If a line contains "Which of the two is the end point?", it is the last one to write out; begin with the first line of the records and copy each exactly.

========================================================================

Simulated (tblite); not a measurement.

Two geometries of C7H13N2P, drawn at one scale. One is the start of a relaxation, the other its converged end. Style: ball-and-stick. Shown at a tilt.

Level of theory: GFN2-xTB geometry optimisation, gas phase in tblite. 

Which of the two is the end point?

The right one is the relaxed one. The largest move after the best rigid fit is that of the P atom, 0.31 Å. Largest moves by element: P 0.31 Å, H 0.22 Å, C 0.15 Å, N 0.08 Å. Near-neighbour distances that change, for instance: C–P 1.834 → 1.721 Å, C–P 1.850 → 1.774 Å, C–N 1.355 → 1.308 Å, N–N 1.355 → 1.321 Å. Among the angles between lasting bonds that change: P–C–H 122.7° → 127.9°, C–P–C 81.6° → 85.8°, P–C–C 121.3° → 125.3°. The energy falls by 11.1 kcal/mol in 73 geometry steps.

========================================================================

§ **Answer box**
Simulated (tblite); not a measurement.

Two geometries of C7H13N2P, drawn at one scale. One is the start of a relaxation, the other its converged end. Style: ball-and-stick. Shown at a tilt.

Level of theory: GFN2-xTB geometry optimisation, gas phase in tblite. 

Which of the two is the end point?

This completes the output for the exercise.